TASK ITEM:
Write down exactly the lines of the records below, beginning with the first and ending with the line that includes "- Spin: not polarised".

SUPPLIED DATA:
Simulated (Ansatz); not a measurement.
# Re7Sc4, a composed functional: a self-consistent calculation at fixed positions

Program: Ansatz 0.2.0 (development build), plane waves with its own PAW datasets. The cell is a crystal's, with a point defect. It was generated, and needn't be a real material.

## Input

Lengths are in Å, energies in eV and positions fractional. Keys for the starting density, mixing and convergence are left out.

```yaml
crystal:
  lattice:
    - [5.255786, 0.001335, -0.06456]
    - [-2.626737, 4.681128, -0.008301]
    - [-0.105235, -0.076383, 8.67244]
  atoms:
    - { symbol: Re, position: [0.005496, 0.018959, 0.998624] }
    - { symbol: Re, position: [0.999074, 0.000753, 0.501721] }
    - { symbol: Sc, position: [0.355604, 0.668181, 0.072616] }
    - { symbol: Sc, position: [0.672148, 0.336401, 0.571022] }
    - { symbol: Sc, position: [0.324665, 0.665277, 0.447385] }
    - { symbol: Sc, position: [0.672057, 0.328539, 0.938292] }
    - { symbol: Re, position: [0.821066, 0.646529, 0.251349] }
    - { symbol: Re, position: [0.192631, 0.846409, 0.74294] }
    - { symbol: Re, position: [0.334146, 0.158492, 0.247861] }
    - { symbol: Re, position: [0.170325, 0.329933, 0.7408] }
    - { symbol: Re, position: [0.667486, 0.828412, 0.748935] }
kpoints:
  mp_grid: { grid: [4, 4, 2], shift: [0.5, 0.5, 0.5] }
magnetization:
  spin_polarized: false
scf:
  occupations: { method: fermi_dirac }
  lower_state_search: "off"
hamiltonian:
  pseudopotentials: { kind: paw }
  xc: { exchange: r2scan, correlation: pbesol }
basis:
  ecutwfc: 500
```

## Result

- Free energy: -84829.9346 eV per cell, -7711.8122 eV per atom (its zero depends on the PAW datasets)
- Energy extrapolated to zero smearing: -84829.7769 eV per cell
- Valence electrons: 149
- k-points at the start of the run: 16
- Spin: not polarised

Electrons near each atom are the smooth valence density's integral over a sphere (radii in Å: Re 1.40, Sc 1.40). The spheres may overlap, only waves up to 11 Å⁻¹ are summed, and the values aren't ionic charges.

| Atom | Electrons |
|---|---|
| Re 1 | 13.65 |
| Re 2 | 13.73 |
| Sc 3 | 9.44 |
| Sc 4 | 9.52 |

RESPONSE AREA:
Simulated (Ansatz); not a measurement.
# Re7Sc4, a composed functional: a self-consistent calculation at fixed positions

Program: Ansatz 0.2.0 (development build), plane waves with its own PAW datasets. The cell is a crystal's, with a point defect. It was generated, and needn't be a real material.

## Input

Lengths are in Å, energies in eV and positions fractional. Keys for the starting density, mixing and convergence are left out.

```yaml
crystal:
  lattice:
    - [5.255786, 0.001335, -0.06456]
    - [-2.626737, 4.681128, -0.008301]
    - [-0.105235, -0.076383, 8.67244]
  atoms:
    - { symbol: Re, position: [0.005496, 0.018959, 0.998624] }
    - { symbol: Re, position: [0.999074, 0.000753, 0.501721] }
    - { symbol: Sc, position: [0.355604, 0.668181, 0.072616] }
    - { symbol: Sc, position: [0.672148, 0.336401, 0.571022] }
    - { symbol: Sc, position: [0.324665, 0.665277, 0.447385] }
    - { symbol: Sc, position: [0.672057, 0.328539, 0.938292] }
    - { symbol: Re, position: [0.821066, 0.646529, 0.251349] }
    - { symbol: Re, position: [0.192631, 0.846409, 0.74294] }
    - { symbol: Re, position: [0.334146, 0.158492, 0.247861] }
    - { symbol: Re, position: [0.170325, 0.329933, 0.7408] }
    - { symbol: Re, position: [0.667486, 0.828412, 0.748935] }
kpoints:
  mp_grid: { grid: [4, 4, 2], shift: [0.5, 0.5, 0.5] }
magnetization:
  spin_polarized: false
scf:
  occupations: { method: fermi_dirac }
  lower_state_search: "off"
hamiltonian:
  pseudopotentials: { kind: paw }
  xc: { exchange: r2scan, correlation: pbesol }
basis:
  ecutwfc: 500
```

## Result

- Free energy: -84829.9346 eV per cell, -7711.8122 eV per atom (its zero depends on the PAW datasets)
- Energy extrapolated to zero smearing: -84829.7769 eV per cell
- Valence electrons: 149
- k-points at the start of the run: 16
- Spin: not polarised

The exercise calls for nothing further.